*Source information*
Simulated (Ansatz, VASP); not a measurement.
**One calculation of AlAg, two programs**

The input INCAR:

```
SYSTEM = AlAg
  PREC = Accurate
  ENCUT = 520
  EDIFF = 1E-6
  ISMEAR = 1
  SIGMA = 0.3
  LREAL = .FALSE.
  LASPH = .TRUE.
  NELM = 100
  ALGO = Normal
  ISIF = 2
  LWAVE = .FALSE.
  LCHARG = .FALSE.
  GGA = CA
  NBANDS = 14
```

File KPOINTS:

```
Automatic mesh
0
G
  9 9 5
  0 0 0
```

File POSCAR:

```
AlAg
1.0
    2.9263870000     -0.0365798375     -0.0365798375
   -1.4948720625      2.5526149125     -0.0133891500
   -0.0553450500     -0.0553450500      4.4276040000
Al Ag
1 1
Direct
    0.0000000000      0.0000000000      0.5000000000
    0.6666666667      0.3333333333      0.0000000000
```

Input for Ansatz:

*Activity*
Each entry is to be returned in full, character for character.

*Exercise result*
Simulated (Ansatz, VASP); not a measurement.
**One calculation of AlAg, two programs**

The input INCAR:

```
SYSTEM = AlAg
  PREC = Accurate
  ENCUT = 520
  EDIFF = 1E-6
  ISMEAR = 1
  SIGMA = 0.3
  LREAL = .FALSE.
  LASPH = .TRUE.
  NELM = 100
  ALGO = Normal
  ISIF = 2
  LWAVE = .FALSE.
  LCHARG = .FALSE.
  GGA = CA
  NBANDS = 14
```

File KPOINTS:

```
Automatic mesh
0
G
  9 9 5
  0 0 0
```

File POSCAR:

```
AlAg
1.0
    2.9263870000     -0.0365798375     -0.0365798375
   -1.4948720625      2.5526149125     -0.0133891500
   -0.0553450500     -0.0553450500      4.4276040000
Al Ag
1 1
Direct
    0.0000000000      0.0000000000      0.5000000000
    0.6666666667      0.3333333333      0.0000000000
```

Input for Ansatz:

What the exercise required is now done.